* Task item:
Return all of the material, keeping each line exactly as it is.

____ Data to examine
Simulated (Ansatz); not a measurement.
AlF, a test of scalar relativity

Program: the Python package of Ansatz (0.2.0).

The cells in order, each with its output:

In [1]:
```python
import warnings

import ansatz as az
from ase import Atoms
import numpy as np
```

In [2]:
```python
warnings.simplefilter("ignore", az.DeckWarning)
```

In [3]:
________

* Response box:
Simulated (Ansatz); not a measurement.
AlF, a test of scalar relativity

Program: the Python package of Ansatz (0.2.0).

The cells in order, each with its output:

In [1]:
```python
import warnings

import ansatz as az
from ase import Atoms
import numpy as np
```

In [2]:
```python
warnings.simplefilter("ignore", az.DeckWarning)
```

In [3]:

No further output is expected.